» **WORK ITEM**
The lines from the start of the records below through the line containing "Relaxed structures (starts" are to be copied exactly, both ends included, with nothing added.

» **GIVEN DATA**
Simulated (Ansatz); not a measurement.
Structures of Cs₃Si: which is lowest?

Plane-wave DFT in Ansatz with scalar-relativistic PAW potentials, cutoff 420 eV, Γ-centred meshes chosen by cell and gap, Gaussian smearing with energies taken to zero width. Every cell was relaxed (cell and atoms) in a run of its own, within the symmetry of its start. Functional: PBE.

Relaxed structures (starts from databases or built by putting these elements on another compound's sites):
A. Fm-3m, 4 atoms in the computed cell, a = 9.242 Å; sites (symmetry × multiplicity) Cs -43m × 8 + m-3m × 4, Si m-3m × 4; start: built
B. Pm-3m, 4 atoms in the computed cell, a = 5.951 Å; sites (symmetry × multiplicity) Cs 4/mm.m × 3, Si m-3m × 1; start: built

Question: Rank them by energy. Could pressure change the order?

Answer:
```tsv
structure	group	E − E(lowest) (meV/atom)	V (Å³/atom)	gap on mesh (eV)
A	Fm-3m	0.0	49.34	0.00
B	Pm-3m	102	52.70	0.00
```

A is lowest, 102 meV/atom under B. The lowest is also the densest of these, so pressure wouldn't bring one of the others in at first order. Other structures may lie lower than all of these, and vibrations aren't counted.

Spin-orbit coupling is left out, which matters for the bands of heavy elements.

» **RESPONSE AREA**
Simulated (Ansatz); not a measurement.
Structures of Cs₃Si: which is lowest?

Plane-wave DFT in Ansatz with scalar-relativistic PAW potentials, cutoff 420 eV, Γ-centred meshes chosen by cell and gap, Gaussian smearing with energies taken to zero width. Every cell was relaxed (cell and atoms) in a run of its own, within the symmetry of its start. Functional: PBE.

Relaxed structures (starts from databases or built by putting these elements on another compound's sites):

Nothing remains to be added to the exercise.